__Activity__. Go to the line containing "structure (eV): none" in the records below and print it and every following line exactly, on through the line containing "difference (Å): 3.489", then stop.

# # # #

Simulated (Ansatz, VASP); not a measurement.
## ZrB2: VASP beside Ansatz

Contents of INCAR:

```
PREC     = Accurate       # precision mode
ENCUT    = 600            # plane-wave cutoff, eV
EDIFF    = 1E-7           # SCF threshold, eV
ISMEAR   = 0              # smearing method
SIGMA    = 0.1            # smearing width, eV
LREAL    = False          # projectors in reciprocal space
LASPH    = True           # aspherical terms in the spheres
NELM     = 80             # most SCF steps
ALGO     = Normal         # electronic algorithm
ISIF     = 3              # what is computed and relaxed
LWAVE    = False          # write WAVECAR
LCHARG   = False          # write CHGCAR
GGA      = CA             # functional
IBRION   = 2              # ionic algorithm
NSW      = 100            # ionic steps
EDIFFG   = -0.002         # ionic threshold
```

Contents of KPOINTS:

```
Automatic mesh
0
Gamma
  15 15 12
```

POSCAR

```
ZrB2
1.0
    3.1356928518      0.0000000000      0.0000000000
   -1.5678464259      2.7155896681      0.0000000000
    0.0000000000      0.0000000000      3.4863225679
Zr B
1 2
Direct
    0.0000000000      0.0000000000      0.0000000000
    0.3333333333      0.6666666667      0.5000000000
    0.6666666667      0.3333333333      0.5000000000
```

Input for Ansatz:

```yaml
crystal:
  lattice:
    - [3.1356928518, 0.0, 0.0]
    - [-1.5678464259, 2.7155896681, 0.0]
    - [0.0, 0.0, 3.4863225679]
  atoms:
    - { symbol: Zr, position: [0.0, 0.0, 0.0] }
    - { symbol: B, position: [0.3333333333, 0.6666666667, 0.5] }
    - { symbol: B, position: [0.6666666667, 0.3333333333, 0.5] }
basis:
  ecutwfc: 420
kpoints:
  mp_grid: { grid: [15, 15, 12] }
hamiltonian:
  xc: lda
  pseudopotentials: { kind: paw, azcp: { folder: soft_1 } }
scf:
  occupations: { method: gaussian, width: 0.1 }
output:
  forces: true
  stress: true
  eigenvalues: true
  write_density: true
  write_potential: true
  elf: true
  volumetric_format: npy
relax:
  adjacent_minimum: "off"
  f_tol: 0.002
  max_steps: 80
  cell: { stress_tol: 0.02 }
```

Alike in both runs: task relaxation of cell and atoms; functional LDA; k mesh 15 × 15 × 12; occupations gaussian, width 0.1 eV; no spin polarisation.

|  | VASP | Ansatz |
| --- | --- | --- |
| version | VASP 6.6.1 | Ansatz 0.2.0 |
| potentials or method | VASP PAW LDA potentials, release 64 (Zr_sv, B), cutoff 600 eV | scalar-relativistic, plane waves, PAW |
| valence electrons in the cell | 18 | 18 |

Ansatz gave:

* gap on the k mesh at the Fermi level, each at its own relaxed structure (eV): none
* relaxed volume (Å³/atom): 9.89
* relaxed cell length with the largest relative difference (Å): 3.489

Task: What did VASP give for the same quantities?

# # # #

__Worked solution__.
* gap on the k mesh at the Fermi level, each at its own relaxed structure (eV): none
* relaxed volume (Å³/atom): 9.89
* relaxed cell length with the largest relative difference (Å): 3.489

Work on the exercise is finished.